[Task item]
Could you set down every entry below exactly as it is?

[Dataset entries]

- - -

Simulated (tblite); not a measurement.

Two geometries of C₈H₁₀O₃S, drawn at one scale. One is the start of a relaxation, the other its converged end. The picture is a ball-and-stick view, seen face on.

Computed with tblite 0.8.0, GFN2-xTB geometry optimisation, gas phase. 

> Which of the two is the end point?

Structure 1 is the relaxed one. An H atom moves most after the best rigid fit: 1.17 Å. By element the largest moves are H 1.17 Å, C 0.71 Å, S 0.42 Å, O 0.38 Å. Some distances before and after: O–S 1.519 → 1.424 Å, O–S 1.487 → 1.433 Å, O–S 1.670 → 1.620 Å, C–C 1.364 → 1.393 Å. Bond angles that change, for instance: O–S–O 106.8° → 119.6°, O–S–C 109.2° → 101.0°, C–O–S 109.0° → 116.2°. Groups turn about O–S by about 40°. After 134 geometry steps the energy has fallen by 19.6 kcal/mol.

- - -

[Response]
Simulated (tblite); not a measurement.

Two geometries of C₈H₁₀O₃S, drawn at one scale. One is the start of a relaxation, the other its converged end. The picture is a ball-and-stick view, seen face on.

Computed with tblite 0.8.0, GFN2-xTB geometry optimisation, gas phase. 

> Which of the two is the end point?

Structure 1 is the relaxed one. An H atom moves most after the best rigid fit: 1.17 Å. By element the largest moves are H 1.17 Å, C 0.71 Å, S 0.42 Å, O 0.38 Å. Some distances before and after: O–S 1.519 → 1.424 Å, O–S 1.487 → 1.433 Å, O–S 1.670 → 1.620 Å, C–C 1.364 → 1.393 Å. Bond angles that change, for instance: O–S–O 106.8° → 119.6°, O–S–C 109.2° → 101.0°, C–O–S 109.0° → 116.2°. Groups turn about O–S by about 40°. After 134 geometry steps the energy has fallen by 19.6 kcal/mol.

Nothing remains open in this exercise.